• Brief: From the first line of the data below through the line holding "zero (metallic) |", write out each line exactly as it stands.

↓

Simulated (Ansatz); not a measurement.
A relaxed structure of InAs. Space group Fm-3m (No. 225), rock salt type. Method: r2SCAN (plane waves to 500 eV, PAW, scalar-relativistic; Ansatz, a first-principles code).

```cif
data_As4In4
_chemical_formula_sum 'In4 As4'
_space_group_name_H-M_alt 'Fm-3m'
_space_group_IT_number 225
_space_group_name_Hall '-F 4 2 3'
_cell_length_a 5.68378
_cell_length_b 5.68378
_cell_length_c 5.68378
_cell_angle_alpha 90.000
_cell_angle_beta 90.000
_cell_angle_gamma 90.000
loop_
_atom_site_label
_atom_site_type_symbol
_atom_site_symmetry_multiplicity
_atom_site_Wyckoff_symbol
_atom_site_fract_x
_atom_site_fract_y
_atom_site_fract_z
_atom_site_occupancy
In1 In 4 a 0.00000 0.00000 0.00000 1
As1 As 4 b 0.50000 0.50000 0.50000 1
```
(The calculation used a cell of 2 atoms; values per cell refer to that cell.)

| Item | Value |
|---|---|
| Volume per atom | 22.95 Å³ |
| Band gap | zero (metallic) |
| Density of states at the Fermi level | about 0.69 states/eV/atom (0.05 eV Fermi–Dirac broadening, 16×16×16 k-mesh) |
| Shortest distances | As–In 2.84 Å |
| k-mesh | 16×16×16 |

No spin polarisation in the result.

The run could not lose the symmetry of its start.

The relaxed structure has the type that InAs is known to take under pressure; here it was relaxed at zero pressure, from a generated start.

↑

• Expected answer:
Simulated (Ansatz); not a measurement.
A relaxed structure of InAs. Space group Fm-3m (No. 225), rock salt type. Method: r2SCAN (plane waves to 500 eV, PAW, scalar-relativistic; Ansatz, a first-principles code).

```cif
data_As4In4
_chemical_formula_sum 'In4 As4'
_space_group_name_H-M_alt 'Fm-3m'
_space_group_IT_number 225
_space_group_name_Hall '-F 4 2 3'
_cell_length_a 5.68378
_cell_length_b 5.68378
_cell_length_c 5.68378
_cell_angle_alpha 90.000
_cell_angle_beta 90.000
_cell_angle_gamma 90.000
loop_
_atom_site_label
_atom_site_type_symbol
_atom_site_symmetry_multiplicity
_atom_site_Wyckoff_symbol
_atom_site_fract_x
_atom_site_fract_y
_atom_site_fract_z
_atom_site_occupancy
In1 In 4 a 0.00000 0.00000 0.00000 1
As1 As 4 b 0.50000 0.50000 0.50000 1
```
(The calculation used a cell of 2 atoms; values per cell refer to that cell.)

| Item | Value |
|---|---|
| Volume per atom | 22.95 Å³ |
| Band gap | zero (metallic) |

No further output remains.